::::::::
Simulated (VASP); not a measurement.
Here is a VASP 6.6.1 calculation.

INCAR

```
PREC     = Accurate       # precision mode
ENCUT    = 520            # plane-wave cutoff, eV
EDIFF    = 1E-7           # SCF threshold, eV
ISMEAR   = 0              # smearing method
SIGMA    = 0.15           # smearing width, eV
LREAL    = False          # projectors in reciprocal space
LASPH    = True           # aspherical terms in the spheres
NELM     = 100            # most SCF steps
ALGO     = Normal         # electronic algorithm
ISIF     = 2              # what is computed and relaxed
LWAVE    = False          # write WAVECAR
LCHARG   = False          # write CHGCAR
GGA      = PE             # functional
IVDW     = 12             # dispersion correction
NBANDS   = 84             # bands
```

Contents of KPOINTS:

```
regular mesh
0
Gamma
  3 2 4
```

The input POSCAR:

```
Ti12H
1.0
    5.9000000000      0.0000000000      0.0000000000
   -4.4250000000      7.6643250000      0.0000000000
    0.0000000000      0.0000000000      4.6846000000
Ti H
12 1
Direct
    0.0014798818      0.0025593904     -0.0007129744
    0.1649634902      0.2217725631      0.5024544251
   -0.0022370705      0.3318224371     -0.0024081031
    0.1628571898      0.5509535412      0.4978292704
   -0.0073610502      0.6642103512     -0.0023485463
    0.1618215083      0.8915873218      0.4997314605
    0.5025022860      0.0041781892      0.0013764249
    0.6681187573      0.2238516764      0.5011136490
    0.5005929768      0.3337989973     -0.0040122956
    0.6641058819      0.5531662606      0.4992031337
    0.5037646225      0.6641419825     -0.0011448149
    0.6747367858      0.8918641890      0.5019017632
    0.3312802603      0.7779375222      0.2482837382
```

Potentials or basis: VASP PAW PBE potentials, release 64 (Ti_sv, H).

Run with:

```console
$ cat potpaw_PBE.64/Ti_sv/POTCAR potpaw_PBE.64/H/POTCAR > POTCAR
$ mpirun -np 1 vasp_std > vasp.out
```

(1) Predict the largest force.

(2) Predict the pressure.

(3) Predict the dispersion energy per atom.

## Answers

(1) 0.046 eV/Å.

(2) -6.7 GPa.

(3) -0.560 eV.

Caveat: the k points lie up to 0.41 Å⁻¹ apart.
::::::::

Exercise:
As listed above, the lines from the line with "(2) Predict the pressure." to the line with "(3) -0.560 eV." are to be echoed exactly, with both ends included and nothing added.

Response box:
(2) Predict the pressure.

(3) Predict the dispersion energy per atom.

## Answers

(1) 0.046 eV/Å.

(2) -6.7 GPa.

(3) -0.560 eV.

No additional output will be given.